Retype the data that follows with no alterations, please.

╭─ MATERIAL SHOWN

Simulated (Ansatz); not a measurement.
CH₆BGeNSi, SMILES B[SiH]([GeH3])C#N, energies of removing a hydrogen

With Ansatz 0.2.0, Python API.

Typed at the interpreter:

╰─

EXERCISE SOLUTION:
Simulated (Ansatz); not a measurement.
CH₆BGeNSi, SMILES B[SiH]([GeH3])C#N, energies of removing a hydrogen

With Ansatz 0.2.0, Python API.

Typed at the interpreter:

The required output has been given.